## Work instruction:
In exact form, please repeat the records from their opening line down to the line with "- Site moments: Mn +2.26; Zn -0.04 μB", including that line.

## Dataset extract:
★ ★ ★ ★

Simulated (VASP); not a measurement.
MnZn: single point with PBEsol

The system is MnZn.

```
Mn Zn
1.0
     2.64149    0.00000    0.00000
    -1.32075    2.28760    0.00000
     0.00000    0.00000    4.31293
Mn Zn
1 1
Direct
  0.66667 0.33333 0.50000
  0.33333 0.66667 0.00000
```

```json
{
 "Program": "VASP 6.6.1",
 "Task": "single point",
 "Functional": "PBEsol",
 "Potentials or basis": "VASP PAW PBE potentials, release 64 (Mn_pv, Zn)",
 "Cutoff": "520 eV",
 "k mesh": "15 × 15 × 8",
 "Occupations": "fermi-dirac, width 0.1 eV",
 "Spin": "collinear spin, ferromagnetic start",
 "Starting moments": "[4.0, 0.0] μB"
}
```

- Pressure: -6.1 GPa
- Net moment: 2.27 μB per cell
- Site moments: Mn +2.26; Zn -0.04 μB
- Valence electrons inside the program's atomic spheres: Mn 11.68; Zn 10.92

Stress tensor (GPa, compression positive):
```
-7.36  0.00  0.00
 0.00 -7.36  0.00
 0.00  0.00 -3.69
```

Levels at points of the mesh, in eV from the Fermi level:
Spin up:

★ ★ ★ ★

## Response box:
Simulated (VASP); not a measurement.
MnZn: single point with PBEsol

The system is MnZn.

```
Mn Zn
1.0
     2.64149    0.00000    0.00000
    -1.32075    2.28760    0.00000
     0.00000    0.00000    4.31293
Mn Zn
1 1
Direct
  0.66667 0.33333 0.50000
  0.33333 0.66667 0.00000
```

```json
{
 "Program": "VASP 6.6.1",
 "Task": "single point",
 "Functional": "PBEsol",
 "Potentials or basis": "VASP PAW PBE potentials, release 64 (Mn_pv, Zn)",
 "Cutoff": "520 eV",
 "k mesh": "15 × 15 × 8",
 "Occupations": "fermi-dirac, width 0.1 eV",
 "Spin": "collinear spin, ferromagnetic start",
 "Starting moments": "[4.0, 0.0] μB"
}
```

- Pressure: -6.1 GPa
- Net moment: 2.27 μB per cell
- Site moments: Mn +2.26; Zn -0.04 μB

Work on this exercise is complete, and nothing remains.